Work request: Quote verbatim the span of lines that begins the listing below and closes with the line containing "Solution. (a) 0.9; (b) 0.4.".

Entries provided:
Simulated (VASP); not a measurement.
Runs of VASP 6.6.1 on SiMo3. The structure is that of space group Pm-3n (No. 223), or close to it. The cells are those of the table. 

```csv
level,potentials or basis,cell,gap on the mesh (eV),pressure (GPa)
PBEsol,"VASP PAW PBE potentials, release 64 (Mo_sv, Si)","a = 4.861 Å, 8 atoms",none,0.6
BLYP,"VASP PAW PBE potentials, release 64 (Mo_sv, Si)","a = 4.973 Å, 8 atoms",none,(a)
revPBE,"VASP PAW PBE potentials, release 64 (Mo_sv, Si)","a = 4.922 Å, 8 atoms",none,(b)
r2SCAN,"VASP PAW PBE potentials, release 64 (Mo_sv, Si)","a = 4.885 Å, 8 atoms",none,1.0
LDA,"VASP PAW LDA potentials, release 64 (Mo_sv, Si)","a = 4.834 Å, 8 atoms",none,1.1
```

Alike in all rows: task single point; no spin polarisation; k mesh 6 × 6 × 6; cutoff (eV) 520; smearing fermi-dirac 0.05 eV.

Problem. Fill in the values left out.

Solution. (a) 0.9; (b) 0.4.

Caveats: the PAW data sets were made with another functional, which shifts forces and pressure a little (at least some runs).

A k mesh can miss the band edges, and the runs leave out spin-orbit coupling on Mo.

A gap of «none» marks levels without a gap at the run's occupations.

Exercise solution:
Simulated (VASP); not a measurement.
Runs of VASP 6.6.1 on SiMo3. The structure is that of space group Pm-3n (No. 223), or close to it. The cells are those of the table. 

```csv
level,potentials or basis,cell,gap on the mesh (eV),pressure (GPa)
PBEsol,"VASP PAW PBE potentials, release 64 (Mo_sv, Si)","a = 4.861 Å, 8 atoms",none,0.6
BLYP,"VASP PAW PBE potentials, release 64 (Mo_sv, Si)","a = 4.973 Å, 8 atoms",none,(a)
revPBE,"VASP PAW PBE potentials, release 64 (Mo_sv, Si)","a = 4.922 Å, 8 atoms",none,(b)
r2SCAN,"VASP PAW PBE potentials, release 64 (Mo_sv, Si)","a = 4.885 Å, 8 atoms",none,1.0
LDA,"VASP PAW LDA potentials, release 64 (Mo_sv, Si)","a = 4.834 Å, 8 atoms",none,1.1
```

Alike in all rows: task single point; no spin polarisation; k mesh 6 × 6 × 6; cutoff (eV) 520; smearing fermi-dirac 0.05 eV.

Problem. Fill in the values left out.

Solution. (a) 0.9; (b) 0.4.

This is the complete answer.